Brief: Begin at the line containing "So far, absolute" in the data below and go on through the line containing "## (3) Start 2: ferri +−−", repeating each line exactly; include both ends and no other line.

Provided material:
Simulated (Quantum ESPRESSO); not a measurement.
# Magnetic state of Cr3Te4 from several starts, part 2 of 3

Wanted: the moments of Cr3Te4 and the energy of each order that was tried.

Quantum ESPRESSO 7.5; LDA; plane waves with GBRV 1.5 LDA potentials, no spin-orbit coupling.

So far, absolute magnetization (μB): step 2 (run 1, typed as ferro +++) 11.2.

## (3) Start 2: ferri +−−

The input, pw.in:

Reply:
So far, absolute magnetization (μB): step 2 (run 1, typed as ferro +++) 11.2.

## (3) Start 2: ferri +−−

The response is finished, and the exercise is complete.